» **Activity**: From the first record through the last, copy each one exactly.

» **Data extract**:

━━━━━━━━

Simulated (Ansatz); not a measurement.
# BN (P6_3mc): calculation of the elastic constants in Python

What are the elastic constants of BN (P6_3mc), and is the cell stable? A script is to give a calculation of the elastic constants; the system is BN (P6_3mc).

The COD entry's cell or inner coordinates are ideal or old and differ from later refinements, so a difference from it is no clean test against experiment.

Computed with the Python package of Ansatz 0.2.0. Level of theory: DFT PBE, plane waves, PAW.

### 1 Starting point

━━━━━━━━

» **Task output**:
Simulated (Ansatz); not a measurement.
# BN (P6_3mc): calculation of the elastic constants in Python

What are the elastic constants of BN (P6_3mc), and is the cell stable? A script is to give a calculation of the elastic constants; the system is BN (P6_3mc).

The COD entry's cell or inner coordinates are ideal or old and differ from later refinements, so a difference from it is no clean test against experiment.

Computed with the Python package of Ansatz 0.2.0. Level of theory: DFT PBE, plane waves, PAW.

### 1 Starting point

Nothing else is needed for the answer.